**Work request**
Print the first line of the material below and each line after it, exactly as written, ending with the line that contains "- Free energy: -20909.0402".

**Extracted material**
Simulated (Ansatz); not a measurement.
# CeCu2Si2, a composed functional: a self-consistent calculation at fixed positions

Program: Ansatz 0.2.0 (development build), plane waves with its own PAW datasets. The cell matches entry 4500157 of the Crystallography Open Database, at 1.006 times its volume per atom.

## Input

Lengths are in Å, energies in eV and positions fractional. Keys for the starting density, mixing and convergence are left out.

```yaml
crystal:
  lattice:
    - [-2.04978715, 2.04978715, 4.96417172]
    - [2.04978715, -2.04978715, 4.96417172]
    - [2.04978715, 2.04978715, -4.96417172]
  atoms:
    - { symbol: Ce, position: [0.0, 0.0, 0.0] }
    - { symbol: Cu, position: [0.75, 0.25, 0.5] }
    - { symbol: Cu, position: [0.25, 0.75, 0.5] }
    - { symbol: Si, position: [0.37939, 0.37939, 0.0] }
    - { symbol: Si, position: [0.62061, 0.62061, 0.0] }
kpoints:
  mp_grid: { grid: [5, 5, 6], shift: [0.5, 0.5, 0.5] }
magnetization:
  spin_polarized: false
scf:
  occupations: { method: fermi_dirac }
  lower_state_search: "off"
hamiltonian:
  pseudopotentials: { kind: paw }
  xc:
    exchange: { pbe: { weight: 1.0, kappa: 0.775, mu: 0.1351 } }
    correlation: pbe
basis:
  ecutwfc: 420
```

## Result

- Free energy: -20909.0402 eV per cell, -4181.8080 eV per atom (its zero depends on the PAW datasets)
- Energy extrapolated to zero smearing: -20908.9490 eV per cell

**Problem solution**
Simulated (Ansatz); not a measurement.
# CeCu2Si2, a composed functional: a self-consistent calculation at fixed positions

Program: Ansatz 0.2.0 (development build), plane waves with its own PAW datasets. The cell matches entry 4500157 of the Crystallography Open Database, at 1.006 times its volume per atom.

## Input

Lengths are in Å, energies in eV and positions fractional. Keys for the starting density, mixing and convergence are left out.

```yaml
crystal:
  lattice:
    - [-2.04978715, 2.04978715, 4.96417172]
    - [2.04978715, -2.04978715, 4.96417172]
    - [2.04978715, 2.04978715, -4.96417172]
  atoms:
    - { symbol: Ce, position: [0.0, 0.0, 0.0] }
    - { symbol: Cu, position: [0.75, 0.25, 0.5] }
    - { symbol: Cu, position: [0.25, 0.75, 0.5] }
    - { symbol: Si, position: [0.37939, 0.37939, 0.0] }
    - { symbol: Si, position: [0.62061, 0.62061, 0.0] }
kpoints:
  mp_grid: { grid: [5, 5, 6], shift: [0.5, 0.5, 0.5] }
magnetization:
  spin_polarized: false
scf:
  occupations: { method: fermi_dirac }
  lower_state_search: "off"
hamiltonian:
  pseudopotentials: { kind: paw }
  xc:
    exchange: { pbe: { weight: 1.0, kappa: 0.775, mu: 0.1351 } }
    correlation: pbe
basis:
  ecutwfc: 420
```

## Result

- Free energy: -20909.0402 eV per cell, -4181.8080 eV per atom (its zero depends on the PAW datasets)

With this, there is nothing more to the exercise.